### Action item:
Transcribe word for word the lines below from the line with "and atoms |" through the line with "correction | no |", ends included.

### Provided data:
⁂

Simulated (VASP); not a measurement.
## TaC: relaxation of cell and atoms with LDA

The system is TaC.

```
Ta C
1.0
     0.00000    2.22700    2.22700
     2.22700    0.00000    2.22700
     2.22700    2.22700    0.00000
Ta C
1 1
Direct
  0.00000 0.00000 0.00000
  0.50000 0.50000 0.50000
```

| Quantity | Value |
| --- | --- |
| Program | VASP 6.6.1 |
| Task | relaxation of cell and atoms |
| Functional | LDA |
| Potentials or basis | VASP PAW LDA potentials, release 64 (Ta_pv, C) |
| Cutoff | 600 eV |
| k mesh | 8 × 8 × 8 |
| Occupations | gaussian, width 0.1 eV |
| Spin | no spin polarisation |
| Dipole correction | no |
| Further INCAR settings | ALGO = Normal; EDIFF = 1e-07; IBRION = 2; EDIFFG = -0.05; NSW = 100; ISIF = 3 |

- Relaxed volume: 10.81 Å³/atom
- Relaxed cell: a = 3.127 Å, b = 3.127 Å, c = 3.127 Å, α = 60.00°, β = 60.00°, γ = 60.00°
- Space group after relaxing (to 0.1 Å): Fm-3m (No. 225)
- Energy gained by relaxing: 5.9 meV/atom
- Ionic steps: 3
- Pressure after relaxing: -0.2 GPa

⁂

### Result:
| Task | relaxation of cell and atoms |
| Functional | LDA |
| Potentials or basis | VASP PAW LDA potentials, release 64 (Ta_pv, C) |
| Cutoff | 600 eV |
| k mesh | 8 × 8 × 8 |
| Occupations | gaussian, width 0.1 eV |
| Spin | no spin polarisation |
| Dipole correction | no |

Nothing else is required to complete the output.